**RAW DATA**
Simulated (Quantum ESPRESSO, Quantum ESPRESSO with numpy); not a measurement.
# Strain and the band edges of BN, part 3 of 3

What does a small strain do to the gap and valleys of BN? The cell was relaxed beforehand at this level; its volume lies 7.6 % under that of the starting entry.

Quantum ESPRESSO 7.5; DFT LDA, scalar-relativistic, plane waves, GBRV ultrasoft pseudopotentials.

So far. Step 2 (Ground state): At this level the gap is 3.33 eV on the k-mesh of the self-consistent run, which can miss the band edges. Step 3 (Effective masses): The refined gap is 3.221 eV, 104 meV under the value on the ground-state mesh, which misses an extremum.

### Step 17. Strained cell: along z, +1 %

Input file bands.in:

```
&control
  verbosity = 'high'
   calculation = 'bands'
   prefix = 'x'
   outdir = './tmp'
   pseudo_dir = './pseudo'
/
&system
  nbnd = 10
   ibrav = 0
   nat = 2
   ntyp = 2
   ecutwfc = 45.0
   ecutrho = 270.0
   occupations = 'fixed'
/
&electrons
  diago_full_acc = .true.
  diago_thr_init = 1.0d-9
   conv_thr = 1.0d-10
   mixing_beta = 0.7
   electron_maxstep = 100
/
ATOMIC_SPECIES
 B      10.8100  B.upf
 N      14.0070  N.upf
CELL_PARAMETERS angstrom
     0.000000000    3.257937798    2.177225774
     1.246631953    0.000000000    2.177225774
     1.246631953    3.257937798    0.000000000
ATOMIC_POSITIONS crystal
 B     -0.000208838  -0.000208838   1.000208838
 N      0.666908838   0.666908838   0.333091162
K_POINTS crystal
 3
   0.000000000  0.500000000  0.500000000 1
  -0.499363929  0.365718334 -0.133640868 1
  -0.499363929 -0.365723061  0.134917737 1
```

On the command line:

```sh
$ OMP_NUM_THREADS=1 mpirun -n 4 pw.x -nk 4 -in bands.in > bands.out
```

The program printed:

**REQUIRED ACTION**
Begin with the line above that has "What does a" and continue through the line that has "Quantum ESPRESSO 7.5;", setting each one down exactly. Stop there.

**TASK ANSWER**
What does a small strain do to the gap and valleys of BN? The cell was relaxed beforehand at this level; its volume lies 7.6 % under that of the starting entry.

Quantum ESPRESSO 7.5; DFT LDA, scalar-relativistic, plane waves, GBRV ultrasoft pseudopotentials.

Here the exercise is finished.